ASSIGNMENT — Repeat exactly the lines of the listing below, please, starting with the first and ending with the line containing "The bulk modulus is 165 GPa."; leave out the rest.

+ + + + + + +
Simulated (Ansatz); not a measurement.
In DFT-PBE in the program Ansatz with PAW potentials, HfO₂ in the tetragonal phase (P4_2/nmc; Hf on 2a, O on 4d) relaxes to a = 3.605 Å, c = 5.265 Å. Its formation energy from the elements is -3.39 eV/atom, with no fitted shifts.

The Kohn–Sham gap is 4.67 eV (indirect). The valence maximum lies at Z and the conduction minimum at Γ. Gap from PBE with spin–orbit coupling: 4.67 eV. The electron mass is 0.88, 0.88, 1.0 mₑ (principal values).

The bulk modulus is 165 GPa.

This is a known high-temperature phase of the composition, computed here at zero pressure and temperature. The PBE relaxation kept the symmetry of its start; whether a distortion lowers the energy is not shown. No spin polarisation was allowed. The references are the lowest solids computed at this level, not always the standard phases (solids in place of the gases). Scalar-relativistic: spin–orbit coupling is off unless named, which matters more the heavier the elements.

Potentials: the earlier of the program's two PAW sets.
+ + + + + + +

RESPONSE BOX —
Simulated (Ansatz); not a measurement.
In DFT-PBE in the program Ansatz with PAW potentials, HfO₂ in the tetragonal phase (P4_2/nmc; Hf on 2a, O on 4d) relaxes to a = 3.605 Å, c = 5.265 Å. Its formation energy from the elements is -3.39 eV/atom, with no fitted shifts.

The Kohn–Sham gap is 4.67 eV (indirect). The valence maximum lies at Z and the conduction minimum at Γ. Gap from PBE with spin–orbit coupling: 4.67 eV. The electron mass is 0.88, 0.88, 1.0 mₑ (principal values).

The bulk modulus is 165 GPa.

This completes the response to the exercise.